All lines up to and including the one that contains "The start of" are to be transcribed exactly, starting from the first line of the records.

◇ ◇ ◇ ◇
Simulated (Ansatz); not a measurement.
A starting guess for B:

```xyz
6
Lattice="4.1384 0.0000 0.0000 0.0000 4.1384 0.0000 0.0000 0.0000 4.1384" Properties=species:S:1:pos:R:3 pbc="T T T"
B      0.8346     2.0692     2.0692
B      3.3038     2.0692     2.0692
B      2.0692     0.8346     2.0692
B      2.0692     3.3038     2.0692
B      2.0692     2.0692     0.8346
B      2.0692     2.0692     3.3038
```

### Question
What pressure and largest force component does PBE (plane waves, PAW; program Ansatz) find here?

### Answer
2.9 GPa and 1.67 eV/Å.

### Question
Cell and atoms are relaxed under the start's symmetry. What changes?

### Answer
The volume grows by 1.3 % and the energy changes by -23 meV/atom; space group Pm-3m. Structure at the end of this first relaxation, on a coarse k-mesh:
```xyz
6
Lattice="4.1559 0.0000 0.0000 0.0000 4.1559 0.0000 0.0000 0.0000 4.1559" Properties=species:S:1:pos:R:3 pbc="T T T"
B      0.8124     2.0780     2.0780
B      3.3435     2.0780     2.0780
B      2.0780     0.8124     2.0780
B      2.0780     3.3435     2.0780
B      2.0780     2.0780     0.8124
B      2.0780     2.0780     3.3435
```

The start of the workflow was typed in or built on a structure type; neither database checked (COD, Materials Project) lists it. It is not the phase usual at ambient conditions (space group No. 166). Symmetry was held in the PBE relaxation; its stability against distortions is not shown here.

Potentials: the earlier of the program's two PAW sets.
◇ ◇ ◇ ◇

■ **ANSWER AREA**
Simulated (Ansatz); not a measurement.
A starting guess for B:

```xyz
6
Lattice="4.1384 0.0000 0.0000 0.0000 4.1384 0.0000 0.0000 0.0000 4.1384" Properties=species:S:1:pos:R:3 pbc="T T T"
B      0.8346     2.0692     2.0692
B      3.3038     2.0692     2.0692
B      2.0692     0.8346     2.0692
B      2.0692     3.3038     2.0692
B      2.0692     2.0692     0.8346
B      2.0692     2.0692     3.3038
```

### Question
What pressure and largest force component does PBE (plane waves, PAW; program Ansatz) find here?

### Answer
2.9 GPa and 1.67 eV/Å.

### Question
Cell and atoms are relaxed under the start's symmetry. What changes?

### Answer
The volume grows by 1.3 % and the energy changes by -23 meV/atom; space group Pm-3m. Structure at the end of this first relaxation, on a coarse k-mesh:
```xyz
6
Lattice="4.1559 0.0000 0.0000 0.0000 4.1559 0.0000 0.0000 0.0000 4.1559" Properties=species:S:1:pos:R:3 pbc="T T T"
B      0.8124     2.0780     2.0780
B      3.3435     2.0780     2.0780
B      2.0780     0.8124     2.0780
B      2.0780     3.3435     2.0780
B      2.0780     2.0780     0.8124
B      2.0780     2.0780     3.3435
```

The start of the workflow was typed in or built on a structure type; neither database checked (COD, Materials Project) lists it. It is not the phase usual at ambient conditions (space group No. 166). Symmetry was held in the PBE relaxation; its stability against distortions is not shown here.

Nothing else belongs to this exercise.